(Work item)
Below are some records. Return exactly the lines from the one with "Program: Ansatz 0.2.0." to the one with "cell under PBEsol**", and nothing else.

+++ Recorded information
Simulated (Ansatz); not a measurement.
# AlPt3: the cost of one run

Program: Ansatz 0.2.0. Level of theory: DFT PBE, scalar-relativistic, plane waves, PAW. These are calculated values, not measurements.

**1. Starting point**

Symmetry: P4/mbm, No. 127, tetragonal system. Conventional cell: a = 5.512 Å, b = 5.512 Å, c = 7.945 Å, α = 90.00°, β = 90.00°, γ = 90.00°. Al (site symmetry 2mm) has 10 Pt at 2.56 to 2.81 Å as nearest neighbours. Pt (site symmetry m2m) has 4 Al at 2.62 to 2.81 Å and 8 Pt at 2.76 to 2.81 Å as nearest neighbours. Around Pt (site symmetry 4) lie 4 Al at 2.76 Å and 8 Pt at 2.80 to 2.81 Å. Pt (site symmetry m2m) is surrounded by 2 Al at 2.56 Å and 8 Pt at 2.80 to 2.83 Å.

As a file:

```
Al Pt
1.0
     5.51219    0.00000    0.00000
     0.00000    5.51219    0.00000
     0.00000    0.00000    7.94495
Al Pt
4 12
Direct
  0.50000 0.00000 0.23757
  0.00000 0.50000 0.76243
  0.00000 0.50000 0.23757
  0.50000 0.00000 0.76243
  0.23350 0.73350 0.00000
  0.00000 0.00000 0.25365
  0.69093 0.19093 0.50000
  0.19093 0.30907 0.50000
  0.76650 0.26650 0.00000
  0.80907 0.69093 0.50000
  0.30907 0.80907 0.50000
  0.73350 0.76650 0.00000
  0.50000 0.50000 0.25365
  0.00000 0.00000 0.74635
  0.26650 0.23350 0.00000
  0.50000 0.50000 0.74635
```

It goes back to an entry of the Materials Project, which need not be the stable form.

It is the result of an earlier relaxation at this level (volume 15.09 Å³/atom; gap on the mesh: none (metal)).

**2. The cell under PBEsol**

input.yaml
++++++

(Written response)
Program: Ansatz 0.2.0. Level of theory: DFT PBE, scalar-relativistic, plane waves, PAW. These are calculated values, not measurements.

**1. Starting point**

Symmetry: P4/mbm, No. 127, tetragonal system. Conventional cell: a = 5.512 Å, b = 5.512 Å, c = 7.945 Å, α = 90.00°, β = 90.00°, γ = 90.00°. Al (site symmetry 2mm) has 10 Pt at 2.56 to 2.81 Å as nearest neighbours. Pt (site symmetry m2m) has 4 Al at 2.62 to 2.81 Å and 8 Pt at 2.76 to 2.81 Å as nearest neighbours. Around Pt (site symmetry 4) lie 4 Al at 2.76 Å and 8 Pt at 2.80 to 2.81 Å. Pt (site symmetry m2m) is surrounded by 2 Al at 2.56 Å and 8 Pt at 2.80 to 2.83 Å.

As a file:

```
Al Pt
1.0
     5.51219    0.00000    0.00000
     0.00000    5.51219    0.00000
     0.00000    0.00000    7.94495
Al Pt
4 12
Direct
  0.50000 0.00000 0.23757
  0.00000 0.50000 0.76243
  0.00000 0.50000 0.23757
  0.50000 0.00000 0.76243
  0.23350 0.73350 0.00000
  0.00000 0.00000 0.25365
  0.69093 0.19093 0.50000
  0.19093 0.30907 0.50000
  0.76650 0.26650 0.00000
  0.80907 0.69093 0.50000
  0.30907 0.80907 0.50000
  0.73350 0.76650 0.00000
  0.50000 0.50000 0.25365
  0.00000 0.00000 0.74635
  0.26650 0.23350 0.00000
  0.50000 0.50000 0.74635
```

It goes back to an entry of the Materials Project, which need not be the stable form.

It is the result of an earlier relaxation at this level (volume 15.09 Å³/atom; gap on the mesh: none (metal)).

**2. The cell under PBEsol**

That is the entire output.